# Exercise
Write out again each line of the material below, unchanged, from the first one to the line that holds "## 1. The starting structure".

——

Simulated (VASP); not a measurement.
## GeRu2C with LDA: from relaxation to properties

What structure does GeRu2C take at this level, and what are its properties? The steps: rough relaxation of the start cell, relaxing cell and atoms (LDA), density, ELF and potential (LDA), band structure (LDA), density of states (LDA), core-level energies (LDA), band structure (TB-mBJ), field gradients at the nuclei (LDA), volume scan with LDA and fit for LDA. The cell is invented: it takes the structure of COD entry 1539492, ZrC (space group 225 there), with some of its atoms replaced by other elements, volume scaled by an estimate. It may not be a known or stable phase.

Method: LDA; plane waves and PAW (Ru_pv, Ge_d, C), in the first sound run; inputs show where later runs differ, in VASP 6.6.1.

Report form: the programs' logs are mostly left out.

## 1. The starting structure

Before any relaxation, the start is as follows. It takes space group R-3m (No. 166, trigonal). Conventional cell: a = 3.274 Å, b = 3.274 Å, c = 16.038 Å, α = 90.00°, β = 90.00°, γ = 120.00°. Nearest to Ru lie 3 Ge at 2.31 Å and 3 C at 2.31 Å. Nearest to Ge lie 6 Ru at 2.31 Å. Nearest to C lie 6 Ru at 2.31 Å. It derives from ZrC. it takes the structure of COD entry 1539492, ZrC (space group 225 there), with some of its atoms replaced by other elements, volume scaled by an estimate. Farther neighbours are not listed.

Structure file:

——

# Written reply
Simulated (VASP); not a measurement.
## GeRu2C with LDA: from relaxation to properties

What structure does GeRu2C take at this level, and what are its properties? The steps: rough relaxation of the start cell, relaxing cell and atoms (LDA), density, ELF and potential (LDA), band structure (LDA), density of states (LDA), core-level energies (LDA), band structure (TB-mBJ), field gradients at the nuclei (LDA), volume scan with LDA and fit for LDA. The cell is invented: it takes the structure of COD entry 1539492, ZrC (space group 225 there), with some of its atoms replaced by other elements, volume scaled by an estimate. It may not be a known or stable phase.

Method: LDA; plane waves and PAW (Ru_pv, Ge_d, C), in the first sound run; inputs show where later runs differ, in VASP 6.6.1.

Report form: the programs' logs are mostly left out.

## 1. The starting structure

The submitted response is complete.